= = = = =

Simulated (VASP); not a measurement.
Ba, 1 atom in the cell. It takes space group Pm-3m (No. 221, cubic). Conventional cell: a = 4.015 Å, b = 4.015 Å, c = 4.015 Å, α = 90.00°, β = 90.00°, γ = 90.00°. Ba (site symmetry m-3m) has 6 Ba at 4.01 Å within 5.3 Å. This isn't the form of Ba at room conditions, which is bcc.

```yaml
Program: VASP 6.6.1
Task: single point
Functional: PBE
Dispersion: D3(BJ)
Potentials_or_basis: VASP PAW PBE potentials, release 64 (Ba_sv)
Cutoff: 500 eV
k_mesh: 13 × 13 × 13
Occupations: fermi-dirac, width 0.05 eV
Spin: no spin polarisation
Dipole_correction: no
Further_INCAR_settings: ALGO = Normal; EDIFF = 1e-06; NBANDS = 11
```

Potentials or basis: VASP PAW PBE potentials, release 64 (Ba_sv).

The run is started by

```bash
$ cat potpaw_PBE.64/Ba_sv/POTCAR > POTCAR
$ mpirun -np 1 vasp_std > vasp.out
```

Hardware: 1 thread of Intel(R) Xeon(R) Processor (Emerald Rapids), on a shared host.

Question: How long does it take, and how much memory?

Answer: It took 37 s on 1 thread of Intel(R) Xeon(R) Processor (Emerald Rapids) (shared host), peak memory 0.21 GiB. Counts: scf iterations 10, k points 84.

= = = = =

• [REQUIRED ACTION]: Here the job is to transcribe the lines from the first line of the data through the line containing "Question: How long", inclusive, exactly and with nothing else.

• [WRITTEN SOLUTION]:
Simulated (VASP); not a measurement.
Ba, 1 atom in the cell. It takes space group Pm-3m (No. 221, cubic). Conventional cell: a = 4.015 Å, b = 4.015 Å, c = 4.015 Å, α = 90.00°, β = 90.00°, γ = 90.00°. Ba (site symmetry m-3m) has 6 Ba at 4.01 Å within 5.3 Å. This isn't the form of Ba at room conditions, which is bcc.

```yaml
Program: VASP 6.6.1
Task: single point
Functional: PBE
Dispersion: D3(BJ)
Potentials_or_basis: VASP PAW PBE potentials, release 64 (Ba_sv)
Cutoff: 500 eV
k_mesh: 13 × 13 × 13
Occupations: fermi-dirac, width 0.05 eV
Spin: no spin polarisation
Dipole_correction: no
Further_INCAR_settings: ALGO = Normal; EDIFF = 1e-06; NBANDS = 11
```

Potentials or basis: VASP PAW PBE potentials, release 64 (Ba_sv).

The run is started by

```bash
$ cat potpaw_PBE.64/Ba_sv/POTCAR > POTCAR
$ mpirun -np 1 vasp_std > vasp.out
```

Hardware: 1 thread of Intel(R) Xeon(R) Processor (Emerald Rapids), on a shared host.

Question: How long does it take, and how much memory?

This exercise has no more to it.